------ Excerpted records

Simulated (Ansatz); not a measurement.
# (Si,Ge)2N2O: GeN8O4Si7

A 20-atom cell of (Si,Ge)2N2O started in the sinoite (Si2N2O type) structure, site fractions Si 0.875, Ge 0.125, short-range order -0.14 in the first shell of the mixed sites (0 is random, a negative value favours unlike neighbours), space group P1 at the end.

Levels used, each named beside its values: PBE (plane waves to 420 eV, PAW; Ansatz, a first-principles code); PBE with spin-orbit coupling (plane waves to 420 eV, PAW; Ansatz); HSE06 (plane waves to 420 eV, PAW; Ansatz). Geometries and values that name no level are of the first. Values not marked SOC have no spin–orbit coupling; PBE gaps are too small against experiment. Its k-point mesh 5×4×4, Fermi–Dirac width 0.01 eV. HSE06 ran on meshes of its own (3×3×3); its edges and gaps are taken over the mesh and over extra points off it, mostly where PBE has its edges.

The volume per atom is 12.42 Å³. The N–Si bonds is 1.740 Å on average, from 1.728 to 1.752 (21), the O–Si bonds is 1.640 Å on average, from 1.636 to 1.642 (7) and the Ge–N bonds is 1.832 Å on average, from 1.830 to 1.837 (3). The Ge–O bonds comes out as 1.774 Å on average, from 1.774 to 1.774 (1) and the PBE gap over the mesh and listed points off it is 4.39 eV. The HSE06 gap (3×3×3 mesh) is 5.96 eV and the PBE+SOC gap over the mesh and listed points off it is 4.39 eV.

------------

◆ Work instruction ◆
Exactly as they stand, please print the lines from the first line of the records above down to the line that includes "A 20-atom cell", both of those included and no others.

◆ Task solution ◆
Simulated (Ansatz); not a measurement.
# (Si,Ge)2N2O: GeN8O4Si7

A 20-atom cell of (Si,Ge)2N2O started in the sinoite (Si2N2O type) structure, site fractions Si 0.875, Ge 0.125, short-range order -0.14 in the first shell of the mixed sites (0 is random, a negative value favours unlike neighbours), space group P1 at the end.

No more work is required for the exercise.